→ Data under study
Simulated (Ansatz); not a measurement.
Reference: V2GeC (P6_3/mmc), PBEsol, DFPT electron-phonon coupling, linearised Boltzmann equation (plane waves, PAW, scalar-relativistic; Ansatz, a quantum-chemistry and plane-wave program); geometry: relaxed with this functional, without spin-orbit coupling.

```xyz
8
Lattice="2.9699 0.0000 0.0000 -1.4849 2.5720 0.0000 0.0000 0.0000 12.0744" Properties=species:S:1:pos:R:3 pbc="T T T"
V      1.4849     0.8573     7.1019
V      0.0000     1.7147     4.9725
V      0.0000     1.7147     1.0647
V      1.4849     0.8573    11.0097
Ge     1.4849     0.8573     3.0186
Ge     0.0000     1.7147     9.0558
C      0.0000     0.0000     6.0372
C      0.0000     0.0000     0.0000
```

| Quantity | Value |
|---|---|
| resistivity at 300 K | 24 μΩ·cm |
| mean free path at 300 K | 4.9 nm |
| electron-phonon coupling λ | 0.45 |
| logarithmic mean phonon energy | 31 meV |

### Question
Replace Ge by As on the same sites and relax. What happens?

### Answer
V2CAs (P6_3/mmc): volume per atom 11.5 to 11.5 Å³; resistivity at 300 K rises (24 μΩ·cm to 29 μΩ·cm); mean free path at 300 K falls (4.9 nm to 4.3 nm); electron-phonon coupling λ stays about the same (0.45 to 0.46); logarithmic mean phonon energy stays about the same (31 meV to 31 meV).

→ Work task
All of the entries above should be transcribed exactly, line for line.

→ Answer area
Simulated (Ansatz); not a measurement.
Reference: V2GeC (P6_3/mmc), PBEsol, DFPT electron-phonon coupling, linearised Boltzmann equation (plane waves, PAW, scalar-relativistic; Ansatz, a quantum-chemistry and plane-wave program); geometry: relaxed with this functional, without spin-orbit coupling.

```xyz
8
Lattice="2.9699 0.0000 0.0000 -1.4849 2.5720 0.0000 0.0000 0.0000 12.0744" Properties=species:S:1:pos:R:3 pbc="T T T"
V      1.4849     0.8573     7.1019
V      0.0000     1.7147     4.9725
V      0.0000     1.7147     1.0647
V      1.4849     0.8573    11.0097
Ge     1.4849     0.8573     3.0186
Ge     0.0000     1.7147     9.0558
C      0.0000     0.0000     6.0372
C      0.0000     0.0000     0.0000
```

| Quantity | Value |
|---|---|
| resistivity at 300 K | 24 μΩ·cm |
| mean free path at 300 K | 4.9 nm |
| electron-phonon coupling λ | 0.45 |
| logarithmic mean phonon energy | 31 meV |

### Question
Replace Ge by As on the same sites and relax. What happens?

### Answer
V2CAs (P6_3/mmc): volume per atom 11.5 to 11.5 Å³; resistivity at 300 K rises (24 μΩ·cm to 29 μΩ·cm); mean free path at 300 K falls (4.9 nm to 4.3 nm); electron-phonon coupling λ stays about the same (0.45 to 0.46); logarithmic mean phonon energy stays about the same (31 meV to 31 meV).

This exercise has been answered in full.